> [Records provided]
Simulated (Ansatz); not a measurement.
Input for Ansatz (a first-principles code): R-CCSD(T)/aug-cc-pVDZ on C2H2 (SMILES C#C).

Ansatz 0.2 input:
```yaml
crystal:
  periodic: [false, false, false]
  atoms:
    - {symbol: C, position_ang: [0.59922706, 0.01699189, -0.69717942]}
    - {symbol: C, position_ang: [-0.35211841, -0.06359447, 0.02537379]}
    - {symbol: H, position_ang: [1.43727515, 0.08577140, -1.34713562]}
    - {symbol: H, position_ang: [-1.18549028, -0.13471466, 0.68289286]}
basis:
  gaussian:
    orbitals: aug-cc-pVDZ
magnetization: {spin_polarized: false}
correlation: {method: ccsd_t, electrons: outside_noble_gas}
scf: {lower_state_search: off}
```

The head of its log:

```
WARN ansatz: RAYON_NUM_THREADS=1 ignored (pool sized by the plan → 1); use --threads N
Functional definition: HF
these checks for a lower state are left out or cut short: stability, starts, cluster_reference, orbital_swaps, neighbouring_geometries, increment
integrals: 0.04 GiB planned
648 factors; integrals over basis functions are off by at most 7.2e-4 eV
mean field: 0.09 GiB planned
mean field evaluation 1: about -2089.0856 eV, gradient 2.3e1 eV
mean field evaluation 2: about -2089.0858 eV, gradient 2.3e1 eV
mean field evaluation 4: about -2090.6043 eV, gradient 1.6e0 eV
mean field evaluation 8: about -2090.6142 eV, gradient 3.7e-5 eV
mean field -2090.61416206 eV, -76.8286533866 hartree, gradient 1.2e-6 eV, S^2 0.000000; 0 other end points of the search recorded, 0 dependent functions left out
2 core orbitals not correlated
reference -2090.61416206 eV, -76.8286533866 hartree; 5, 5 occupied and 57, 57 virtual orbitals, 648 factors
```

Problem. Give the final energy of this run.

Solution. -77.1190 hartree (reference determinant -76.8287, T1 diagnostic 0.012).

> [Requirement]
In the answer, the lines from the first line of the data above through the line containing "Problem. Give the final energy of this run." must appear exactly as written, with nothing else.

> [Answer area]
Simulated (Ansatz); not a measurement.
Input for Ansatz (a first-principles code): R-CCSD(T)/aug-cc-pVDZ on C2H2 (SMILES C#C).

Ansatz 0.2 input:
```yaml
crystal:
  periodic: [false, false, false]
  atoms:
    - {symbol: C, position_ang: [0.59922706, 0.01699189, -0.69717942]}
    - {symbol: C, position_ang: [-0.35211841, -0.06359447, 0.02537379]}
    - {symbol: H, position_ang: [1.43727515, 0.08577140, -1.34713562]}
    - {symbol: H, position_ang: [-1.18549028, -0.13471466, 0.68289286]}
basis:
  gaussian:
    orbitals: aug-cc-pVDZ
magnetization: {spin_polarized: false}
correlation: {method: ccsd_t, electrons: outside_noble_gas}
scf: {lower_state_search: off}
```

The head of its log:

```
WARN ansatz: RAYON_NUM_THREADS=1 ignored (pool sized by the plan → 1); use --threads N
Functional definition: HF
these checks for a lower state are left out or cut short: stability, starts, cluster_reference, orbital_swaps, neighbouring_geometries, increment
integrals: 0.04 GiB planned
648 factors; integrals over basis functions are off by at most 7.2e-4 eV
mean field: 0.09 GiB planned
mean field evaluation 1: about -2089.0856 eV, gradient 2.3e1 eV
mean field evaluation 2: about -2089.0858 eV, gradient 2.3e1 eV
mean field evaluation 4: about -2090.6043 eV, gradient 1.6e0 eV
mean field evaluation 8: about -2090.6142 eV, gradient 3.7e-5 eV
mean field -2090.61416206 eV, -76.8286533866 hartree, gradient 1.2e-6 eV, S^2 0.000000; 0 other end points of the search recorded, 0 dependent functions left out
2 core orbitals not correlated
reference -2090.61416206 eV, -76.8286533866 hartree; 5, 5 occupied and 57, 57 virtual orbitals, 648 factors
```

Problem. Give the final energy of this run.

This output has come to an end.